Repeat, please, only the lines from the top of the data down to the line with "Cartesian axes are"; include both of those lines.

Provided records below:

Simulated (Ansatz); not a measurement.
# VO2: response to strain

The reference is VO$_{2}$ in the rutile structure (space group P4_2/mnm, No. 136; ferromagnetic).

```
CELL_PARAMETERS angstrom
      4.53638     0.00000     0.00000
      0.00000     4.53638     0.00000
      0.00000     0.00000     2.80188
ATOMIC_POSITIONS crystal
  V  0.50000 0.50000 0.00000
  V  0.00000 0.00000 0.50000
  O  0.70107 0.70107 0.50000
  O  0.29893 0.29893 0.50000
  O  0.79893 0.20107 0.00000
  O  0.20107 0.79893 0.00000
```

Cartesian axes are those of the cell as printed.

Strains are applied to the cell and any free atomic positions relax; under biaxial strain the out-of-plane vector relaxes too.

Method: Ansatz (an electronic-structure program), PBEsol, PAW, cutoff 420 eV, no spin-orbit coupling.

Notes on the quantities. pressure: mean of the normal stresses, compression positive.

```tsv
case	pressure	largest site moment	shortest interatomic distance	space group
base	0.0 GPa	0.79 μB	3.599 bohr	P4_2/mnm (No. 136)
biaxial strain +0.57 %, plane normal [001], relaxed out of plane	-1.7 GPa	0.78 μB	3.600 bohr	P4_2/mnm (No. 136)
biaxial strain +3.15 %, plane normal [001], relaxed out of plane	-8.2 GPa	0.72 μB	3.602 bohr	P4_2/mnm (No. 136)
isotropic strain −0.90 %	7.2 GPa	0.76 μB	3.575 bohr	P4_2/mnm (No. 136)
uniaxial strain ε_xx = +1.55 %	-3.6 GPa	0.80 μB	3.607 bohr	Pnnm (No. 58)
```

End of Provided records.

Answer section:
Simulated (Ansatz); not a measurement.
# VO2: response to strain

The reference is VO$_{2}$ in the rutile structure (space group P4_2/mnm, No. 136; ferromagnetic).

```
CELL_PARAMETERS angstrom
      4.53638     0.00000     0.00000
      0.00000     4.53638     0.00000
      0.00000     0.00000     2.80188
ATOMIC_POSITIONS crystal
  V  0.50000 0.50000 0.00000
  V  0.00000 0.00000 0.50000
  O  0.70107 0.70107 0.50000
  O  0.29893 0.29893 0.50000
  O  0.79893 0.20107 0.00000
  O  0.20107 0.79893 0.00000
```

Cartesian axes are those of the cell as printed.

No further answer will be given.